For the entries below, the result should be an exact transcription of the lines from the one with "Levels (all Ansatz, a" up to and including the one with "A: A rigid correction", and only those.

Start of MATERIAL SHOWN
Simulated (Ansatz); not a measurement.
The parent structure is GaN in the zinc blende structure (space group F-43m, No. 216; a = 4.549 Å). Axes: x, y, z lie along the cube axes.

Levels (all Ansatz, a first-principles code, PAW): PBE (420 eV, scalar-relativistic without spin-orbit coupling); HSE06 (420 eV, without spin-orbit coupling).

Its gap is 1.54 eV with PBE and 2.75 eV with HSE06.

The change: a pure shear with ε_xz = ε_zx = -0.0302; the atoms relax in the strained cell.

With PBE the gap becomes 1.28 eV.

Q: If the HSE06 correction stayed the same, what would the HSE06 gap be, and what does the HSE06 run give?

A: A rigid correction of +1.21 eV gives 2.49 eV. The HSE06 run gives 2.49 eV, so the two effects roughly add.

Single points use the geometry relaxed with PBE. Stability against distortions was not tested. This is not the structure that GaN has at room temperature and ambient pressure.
End of MATERIAL SHOWN

§ **EXPECTED ANSWER**
Levels (all Ansatz, a first-principles code, PAW): PBE (420 eV, scalar-relativistic without spin-orbit coupling); HSE06 (420 eV, without spin-orbit coupling).

Its gap is 1.54 eV with PBE and 2.75 eV with HSE06.

The change: a pure shear with ε_xz = ε_zx = -0.0302; the atoms relax in the strained cell.

With PBE the gap becomes 1.28 eV.

Q: If the HSE06 correction stayed the same, what would the HSE06 gap be, and what does the HSE06 run give?

A: A rigid correction of +1.21 eV gives 2.49 eV. The HSE06 run gives 2.49 eV, so the two effects roughly add.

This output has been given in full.